[Data extracts]
%%

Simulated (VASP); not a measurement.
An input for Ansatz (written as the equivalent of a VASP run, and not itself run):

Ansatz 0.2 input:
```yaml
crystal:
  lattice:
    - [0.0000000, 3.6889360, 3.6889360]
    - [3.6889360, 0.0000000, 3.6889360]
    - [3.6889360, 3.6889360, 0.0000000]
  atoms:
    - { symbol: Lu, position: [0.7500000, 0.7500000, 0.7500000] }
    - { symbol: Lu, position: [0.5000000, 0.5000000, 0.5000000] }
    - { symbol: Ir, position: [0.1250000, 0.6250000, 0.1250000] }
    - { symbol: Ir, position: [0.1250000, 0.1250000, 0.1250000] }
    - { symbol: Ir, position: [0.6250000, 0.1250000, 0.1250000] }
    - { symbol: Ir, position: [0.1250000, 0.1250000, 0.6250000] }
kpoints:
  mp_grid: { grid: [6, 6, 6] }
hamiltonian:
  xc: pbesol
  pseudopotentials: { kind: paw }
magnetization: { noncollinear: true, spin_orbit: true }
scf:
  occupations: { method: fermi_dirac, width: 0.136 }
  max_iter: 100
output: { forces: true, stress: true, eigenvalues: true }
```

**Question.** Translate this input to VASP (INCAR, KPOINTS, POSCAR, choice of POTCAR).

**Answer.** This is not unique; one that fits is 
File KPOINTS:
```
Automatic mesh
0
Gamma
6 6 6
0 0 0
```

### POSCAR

%%

[Assigned task]
Returned text must match every record word for word.

[Task answer]
Simulated (VASP); not a measurement.
An input for Ansatz (written as the equivalent of a VASP run, and not itself run):

Ansatz 0.2 input:
```yaml
crystal:
  lattice:
    - [0.0000000, 3.6889360, 3.6889360]
    - [3.6889360, 0.0000000, 3.6889360]
    - [3.6889360, 3.6889360, 0.0000000]
  atoms:
    - { symbol: Lu, position: [0.7500000, 0.7500000, 0.7500000] }
    - { symbol: Lu, position: [0.5000000, 0.5000000, 0.5000000] }
    - { symbol: Ir, position: [0.1250000, 0.6250000, 0.1250000] }
    - { symbol: Ir, position: [0.1250000, 0.1250000, 0.1250000] }
    - { symbol: Ir, position: [0.6250000, 0.1250000, 0.1250000] }
    - { symbol: Ir, position: [0.1250000, 0.1250000, 0.6250000] }
kpoints:
  mp_grid: { grid: [6, 6, 6] }
hamiltonian:
  xc: pbesol
  pseudopotentials: { kind: paw }
magnetization: { noncollinear: true, spin_orbit: true }
scf:
  occupations: { method: fermi_dirac, width: 0.136 }
  max_iter: 100
output: { forces: true, stress: true, eigenvalues: true }
```

**Question.** Translate this input to VASP (INCAR, KPOINTS, POSCAR, choice of POTCAR).

**Answer.** This is not unique; one that fits is 
File KPOINTS:
```
Automatic mesh
0
Gamma
6 6 6
0 0 0
```

### POSCAR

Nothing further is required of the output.